WORK TASK:
Print the listing again exactly, leaving nothing out.

-- Opening Marker --

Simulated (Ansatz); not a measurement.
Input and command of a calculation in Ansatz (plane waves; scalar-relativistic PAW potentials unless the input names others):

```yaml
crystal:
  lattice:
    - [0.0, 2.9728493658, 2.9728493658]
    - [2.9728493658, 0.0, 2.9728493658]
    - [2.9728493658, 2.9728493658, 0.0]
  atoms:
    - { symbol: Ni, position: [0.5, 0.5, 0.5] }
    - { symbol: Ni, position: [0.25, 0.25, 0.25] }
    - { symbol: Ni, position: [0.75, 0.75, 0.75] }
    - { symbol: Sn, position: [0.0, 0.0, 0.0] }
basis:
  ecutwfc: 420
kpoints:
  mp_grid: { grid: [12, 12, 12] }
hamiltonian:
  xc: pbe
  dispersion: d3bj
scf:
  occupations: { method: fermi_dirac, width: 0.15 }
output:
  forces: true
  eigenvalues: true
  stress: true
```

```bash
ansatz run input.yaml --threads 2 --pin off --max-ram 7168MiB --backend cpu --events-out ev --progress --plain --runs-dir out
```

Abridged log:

-- Closing Marker --

RESPONSE AREA:
Simulated (Ansatz); not a measurement.
Input and command of a calculation in Ansatz (plane waves; scalar-relativistic PAW potentials unless the input names others):

```yaml
crystal:
  lattice:
    - [0.0, 2.9728493658, 2.9728493658]
    - [2.9728493658, 0.0, 2.9728493658]
    - [2.9728493658, 2.9728493658, 0.0]
  atoms:
    - { symbol: Ni, position: [0.5, 0.5, 0.5] }
    - { symbol: Ni, position: [0.25, 0.25, 0.25] }
    - { symbol: Ni, position: [0.75, 0.75, 0.75] }
    - { symbol: Sn, position: [0.0, 0.0, 0.0] }
basis:
  ecutwfc: 420
kpoints:
  mp_grid: { grid: [12, 12, 12] }
hamiltonian:
  xc: pbe
  dispersion: d3bj
scf:
  occupations: { method: fermi_dirac, width: 0.15 }
output:
  forces: true
  eigenvalues: true
  stress: true
```

```bash
ansatz run input.yaml --threads 2 --pin off --max-ram 7168MiB --backend cpu --events-out ev --progress --plain --runs-dir out
```

Abridged log:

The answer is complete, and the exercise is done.